● EXERCISE DATA:
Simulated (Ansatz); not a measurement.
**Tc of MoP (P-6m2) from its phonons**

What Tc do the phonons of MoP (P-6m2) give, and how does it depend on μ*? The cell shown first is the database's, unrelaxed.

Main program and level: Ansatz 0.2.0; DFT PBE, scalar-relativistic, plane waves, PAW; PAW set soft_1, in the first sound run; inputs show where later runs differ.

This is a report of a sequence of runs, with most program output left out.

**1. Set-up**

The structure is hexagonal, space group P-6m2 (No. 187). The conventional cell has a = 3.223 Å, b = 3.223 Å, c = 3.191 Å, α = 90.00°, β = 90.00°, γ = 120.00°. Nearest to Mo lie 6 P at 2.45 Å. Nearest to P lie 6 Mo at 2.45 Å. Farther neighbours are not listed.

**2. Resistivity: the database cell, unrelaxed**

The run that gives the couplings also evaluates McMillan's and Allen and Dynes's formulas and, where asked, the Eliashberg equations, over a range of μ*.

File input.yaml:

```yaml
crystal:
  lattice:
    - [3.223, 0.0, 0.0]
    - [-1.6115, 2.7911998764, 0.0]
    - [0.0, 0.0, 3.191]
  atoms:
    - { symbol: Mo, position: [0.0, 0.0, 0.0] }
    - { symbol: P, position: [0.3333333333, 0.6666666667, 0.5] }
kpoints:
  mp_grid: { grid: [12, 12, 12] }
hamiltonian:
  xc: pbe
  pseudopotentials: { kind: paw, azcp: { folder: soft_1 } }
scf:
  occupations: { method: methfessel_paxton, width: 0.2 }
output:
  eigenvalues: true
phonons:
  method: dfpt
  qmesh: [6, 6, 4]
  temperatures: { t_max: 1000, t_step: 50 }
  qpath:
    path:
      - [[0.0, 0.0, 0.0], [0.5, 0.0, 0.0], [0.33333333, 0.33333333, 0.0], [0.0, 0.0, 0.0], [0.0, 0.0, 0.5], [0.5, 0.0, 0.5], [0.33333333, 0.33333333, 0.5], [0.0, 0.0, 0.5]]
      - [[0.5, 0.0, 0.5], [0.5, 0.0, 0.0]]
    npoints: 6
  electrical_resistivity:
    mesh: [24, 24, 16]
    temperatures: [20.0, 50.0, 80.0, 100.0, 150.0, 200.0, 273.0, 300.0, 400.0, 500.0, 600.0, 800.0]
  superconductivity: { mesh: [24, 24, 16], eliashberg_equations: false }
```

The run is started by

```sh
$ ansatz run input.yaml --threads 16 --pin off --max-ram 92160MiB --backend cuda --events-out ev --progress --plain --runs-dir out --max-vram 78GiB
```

● ACTION ITEM:
The lines above starting at the one that contains "from its phonons**" and ending at the one that contains "What Tc do the" must be transcribed exactly, and no other lines may appear.

● SOLUTION:
**Tc of MoP (P-6m2) from its phonons**

What Tc do the phonons of MoP (P-6m2) give, and how does it depend on μ*? The cell shown first is the database's, unrelaxed.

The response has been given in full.